**DATA SUPPLIED:**
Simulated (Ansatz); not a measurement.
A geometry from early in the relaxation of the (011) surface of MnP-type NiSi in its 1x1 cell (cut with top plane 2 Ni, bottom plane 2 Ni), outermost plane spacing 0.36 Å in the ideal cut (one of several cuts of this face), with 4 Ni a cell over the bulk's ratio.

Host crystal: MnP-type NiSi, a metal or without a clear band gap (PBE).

**WORK REQUEST:** Set down the records again verbatim, so that each word stays as it is.

**WORKED SOLUTION:**
Simulated (Ansatz); not a measurement.
A geometry from early in the relaxation of the (011) surface of MnP-type NiSi in its 1x1 cell (cut with top plane 2 Ni, bottom plane 2 Ni), outermost plane spacing 0.36 Å in the ideal cut (one of several cuts of this face), with 4 Ni a cell over the bulk's ratio.

Host crystal: MnP-type NiSi, a metal or without a clear band gap (PBE).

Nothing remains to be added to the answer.